Work item :: Consider the listing below. Extract exactly the lines from the line containing "Level of theory: DFT" to the line containing "The structure comes", both included.

Provided data ::
··········
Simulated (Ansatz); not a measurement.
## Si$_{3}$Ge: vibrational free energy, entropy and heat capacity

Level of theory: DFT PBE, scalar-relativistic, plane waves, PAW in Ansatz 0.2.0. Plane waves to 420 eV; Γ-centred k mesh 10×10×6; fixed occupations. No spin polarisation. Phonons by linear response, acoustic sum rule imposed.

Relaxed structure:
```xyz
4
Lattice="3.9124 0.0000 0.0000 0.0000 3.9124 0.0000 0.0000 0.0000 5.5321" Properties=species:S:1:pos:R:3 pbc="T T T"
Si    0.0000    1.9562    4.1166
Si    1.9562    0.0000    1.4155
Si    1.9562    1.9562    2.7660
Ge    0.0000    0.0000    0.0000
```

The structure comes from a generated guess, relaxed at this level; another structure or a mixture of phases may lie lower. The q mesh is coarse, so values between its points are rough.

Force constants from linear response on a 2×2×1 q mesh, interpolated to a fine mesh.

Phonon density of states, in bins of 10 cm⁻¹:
··········

Response ::
Level of theory: DFT PBE, scalar-relativistic, plane waves, PAW in Ansatz 0.2.0. Plane waves to 420 eV; Γ-centred k mesh 10×10×6; fixed occupations. No spin polarisation. Phonons by linear response, acoustic sum rule imposed.

Relaxed structure:
```xyz
4
Lattice="3.9124 0.0000 0.0000 0.0000 3.9124 0.0000 0.0000 0.0000 5.5321" Properties=species:S:1:pos:R:3 pbc="T T T"
Si    0.0000    1.9562    4.1166
Si    1.9562    0.0000    1.4155
Si    1.9562    1.9562    2.7660
Ge    0.0000    0.0000    0.0000
```

The structure comes from a generated guess, relaxed at this level; another structure or a mixture of phases may lie lower. The q mesh is coarse, so values between its points are rough.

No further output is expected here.